> _BRIEF_: Nothing is to be left out: repeat every entry exactly as given.

> _RECORDS SHOWN_:
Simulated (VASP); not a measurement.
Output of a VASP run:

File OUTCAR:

> _REPLY_:
Simulated (VASP); not a measurement.
Output of a VASP run:

File OUTCAR:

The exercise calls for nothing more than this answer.